*** Data section Section Begins ***

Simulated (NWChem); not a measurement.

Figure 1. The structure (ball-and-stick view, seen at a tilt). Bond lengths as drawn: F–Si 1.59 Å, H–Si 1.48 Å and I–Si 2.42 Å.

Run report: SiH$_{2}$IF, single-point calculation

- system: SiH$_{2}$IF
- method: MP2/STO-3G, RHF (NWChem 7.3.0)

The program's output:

*** Data section Section Ends ***

- Work item -
Using the material above, quote the first line and each line after it, stopping at and including the line that holds "- method: MP2/STO-3G, RHF (NWChem 7.3.0)".

- Task result -
Simulated (NWChem); not a measurement.

Figure 1. The structure (ball-and-stick view, seen at a tilt). Bond lengths as drawn: F–Si 1.59 Å, H–Si 1.48 Å and I–Si 2.42 Å.

Run report: SiH$_{2}$IF, single-point calculation

- system: SiH$_{2}$IF
- method: MP2/STO-3G, RHF (NWChem 7.3.0)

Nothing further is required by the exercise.